▶ _Given records_:

##############################

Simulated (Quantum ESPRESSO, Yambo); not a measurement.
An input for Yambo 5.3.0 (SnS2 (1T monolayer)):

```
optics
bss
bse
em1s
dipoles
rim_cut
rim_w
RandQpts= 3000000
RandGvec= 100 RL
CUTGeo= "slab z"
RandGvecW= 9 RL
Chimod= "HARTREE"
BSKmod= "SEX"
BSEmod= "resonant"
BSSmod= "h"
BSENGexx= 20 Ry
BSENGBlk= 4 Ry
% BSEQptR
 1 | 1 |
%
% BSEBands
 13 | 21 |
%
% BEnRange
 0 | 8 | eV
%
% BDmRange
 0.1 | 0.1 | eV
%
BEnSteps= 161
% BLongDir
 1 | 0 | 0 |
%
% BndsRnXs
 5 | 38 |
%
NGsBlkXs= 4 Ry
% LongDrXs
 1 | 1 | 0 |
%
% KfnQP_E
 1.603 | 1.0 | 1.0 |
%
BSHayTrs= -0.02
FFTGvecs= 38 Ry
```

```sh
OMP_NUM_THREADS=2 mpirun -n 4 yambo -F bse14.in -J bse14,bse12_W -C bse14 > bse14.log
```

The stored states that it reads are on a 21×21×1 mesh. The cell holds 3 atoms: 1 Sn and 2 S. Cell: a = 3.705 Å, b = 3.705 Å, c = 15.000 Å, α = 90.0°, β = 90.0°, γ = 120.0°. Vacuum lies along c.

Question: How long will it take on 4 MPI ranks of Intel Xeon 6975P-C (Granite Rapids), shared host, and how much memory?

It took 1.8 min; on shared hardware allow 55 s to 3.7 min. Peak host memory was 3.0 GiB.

##############################

The answer should contain every line of the data, unchanged.

▶ _Your response_:
Simulated (Quantum ESPRESSO, Yambo); not a measurement.
An input for Yambo 5.3.0 (SnS2 (1T monolayer)):

```
optics
bss
bse
em1s
dipoles
rim_cut
rim_w
RandQpts= 3000000
RandGvec= 100 RL
CUTGeo= "slab z"
RandGvecW= 9 RL
Chimod= "HARTREE"
BSKmod= "SEX"
BSEmod= "resonant"
BSSmod= "h"
BSENGexx= 20 Ry
BSENGBlk= 4 Ry
% BSEQptR
 1 | 1 |
%
% BSEBands
 13 | 21 |
%
% BEnRange
 0 | 8 | eV
%
% BDmRange
 0.1 | 0.1 | eV
%
BEnSteps= 161
% BLongDir
 1 | 0 | 0 |
%
% BndsRnXs
 5 | 38 |
%
NGsBlkXs= 4 Ry
% LongDrXs
 1 | 1 | 0 |
%
% KfnQP_E
 1.603 | 1.0 | 1.0 |
%
BSHayTrs= -0.02
FFTGvecs= 38 Ry
```

```sh
OMP_NUM_THREADS=2 mpirun -n 4 yambo -F bse14.in -J bse14,bse12_W -C bse14 > bse14.log
```

The stored states that it reads are on a 21×21×1 mesh. The cell holds 3 atoms: 1 Sn and 2 S. Cell: a = 3.705 Å, b = 3.705 Å, c = 15.000 Å, α = 90.0°, β = 90.0°, γ = 120.0°. Vacuum lies along c.

Question: How long will it take on 4 MPI ranks of Intel Xeon 6975P-C (Granite Rapids), shared host, and how much memory?

It took 1.8 min; on shared hardware allow 55 s to 3.7 min. Peak host memory was 3.0 GiB.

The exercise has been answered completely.